__ASSIGNED TASK__: Transcribe the stretch of entries below from the line with "YbSn₃ in the" through the line with "At the Fermi", exactly and with both ends included; leave out all other lines.

=== Section Start ===

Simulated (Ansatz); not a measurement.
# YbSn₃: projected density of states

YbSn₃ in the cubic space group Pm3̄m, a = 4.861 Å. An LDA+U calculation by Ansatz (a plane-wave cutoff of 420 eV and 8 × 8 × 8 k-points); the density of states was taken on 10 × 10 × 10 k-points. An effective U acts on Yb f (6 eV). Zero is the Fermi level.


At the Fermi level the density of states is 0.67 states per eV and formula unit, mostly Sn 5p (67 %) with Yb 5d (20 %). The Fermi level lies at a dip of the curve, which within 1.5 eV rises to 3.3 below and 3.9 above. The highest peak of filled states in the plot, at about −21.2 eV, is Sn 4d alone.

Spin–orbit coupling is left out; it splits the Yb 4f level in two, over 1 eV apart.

=== Section End ===

__RESPONSE AREA__:
YbSn₃ in the cubic space group Pm3̄m, a = 4.861 Å. An LDA+U calculation by Ansatz (a plane-wave cutoff of 420 eV and 8 × 8 × 8 k-points); the density of states was taken on 10 × 10 × 10 k-points. An effective U acts on Yb f (6 eV). Zero is the Fermi level.


At the Fermi level the density of states is 0.67 states per eV and formula unit, mostly Sn 5p (67 %) with Yb 5d (20 %). The Fermi level lies at a dip of the curve, which within 1.5 eV rises to 3.3 below and 3.9 above. The highest peak of filled states in the plot, at about −21.2 eV, is Sn 4d alone.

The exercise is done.